Please repeat the listing below in its entirety, exactly.

──────── Records supplied

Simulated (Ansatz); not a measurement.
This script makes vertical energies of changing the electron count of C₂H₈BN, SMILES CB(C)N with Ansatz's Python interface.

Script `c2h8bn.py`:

────────────────

**Task solution:**
Simulated (Ansatz); not a measurement.
This script makes vertical energies of changing the electron count of C₂H₈BN, SMILES CB(C)N with Ansatz's Python interface.

Script `c2h8bn.py`:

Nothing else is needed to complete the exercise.